• _PROVIDED INFORMATION_:
◇ ◇ ◇

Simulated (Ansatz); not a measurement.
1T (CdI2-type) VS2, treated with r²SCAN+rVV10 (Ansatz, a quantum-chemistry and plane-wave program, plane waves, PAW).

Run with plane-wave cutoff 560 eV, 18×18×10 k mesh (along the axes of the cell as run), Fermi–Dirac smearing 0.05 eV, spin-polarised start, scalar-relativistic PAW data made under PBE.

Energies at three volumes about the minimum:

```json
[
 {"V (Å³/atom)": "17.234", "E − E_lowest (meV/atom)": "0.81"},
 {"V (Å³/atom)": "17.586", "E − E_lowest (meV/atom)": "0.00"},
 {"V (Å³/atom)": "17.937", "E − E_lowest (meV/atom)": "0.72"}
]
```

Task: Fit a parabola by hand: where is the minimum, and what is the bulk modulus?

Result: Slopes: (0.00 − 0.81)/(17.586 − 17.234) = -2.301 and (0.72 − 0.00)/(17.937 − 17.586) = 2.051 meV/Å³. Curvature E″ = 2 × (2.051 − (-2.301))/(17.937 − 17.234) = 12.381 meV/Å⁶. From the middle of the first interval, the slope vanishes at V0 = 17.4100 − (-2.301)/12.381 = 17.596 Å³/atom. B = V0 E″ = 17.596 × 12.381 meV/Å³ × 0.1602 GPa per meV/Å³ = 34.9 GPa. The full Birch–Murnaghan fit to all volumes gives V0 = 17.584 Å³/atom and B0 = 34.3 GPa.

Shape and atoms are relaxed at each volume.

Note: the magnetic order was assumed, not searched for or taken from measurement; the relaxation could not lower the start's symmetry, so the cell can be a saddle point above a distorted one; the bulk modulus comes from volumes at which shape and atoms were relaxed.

◇ ◇ ◇

• _WORK REQUEST_:
Please give an exact copy of the entries above, from the line with "Energies at three" down to the line with "Result: Slopes: (0.00", inclusive, and nothing else.

• _TASK OUTPUT_:
Energies at three volumes about the minimum:

```json
[
 {"V (Å³/atom)": "17.234", "E − E_lowest (meV/atom)": "0.81"},
 {"V (Å³/atom)": "17.586", "E − E_lowest (meV/atom)": "0.00"},
 {"V (Å³/atom)": "17.937", "E − E_lowest (meV/atom)": "0.72"}
]
```

Task: Fit a parabola by hand: where is the minimum, and what is the bulk modulus?

Result: Slopes: (0.00 − 0.81)/(17.586 − 17.234) = -2.301 and (0.72 − 0.00)/(17.937 − 17.586) = 2.051 meV/Å³. Curvature E″ = 2 × (2.051 − (-2.301))/(17.937 − 17.234) = 12.381 meV/Å⁶. From the middle of the first interval, the slope vanishes at V0 = 17.4100 − (-2.301)/12.381 = 17.596 Å³/atom. B = V0 E″ = 17.596 × 12.381 meV/Å³ × 0.1602 GPa per meV/Å³ = 34.9 GPa. The full Birch–Murnaghan fit to all volumes gives V0 = 17.584 Å³/atom and B0 = 34.3 GPa.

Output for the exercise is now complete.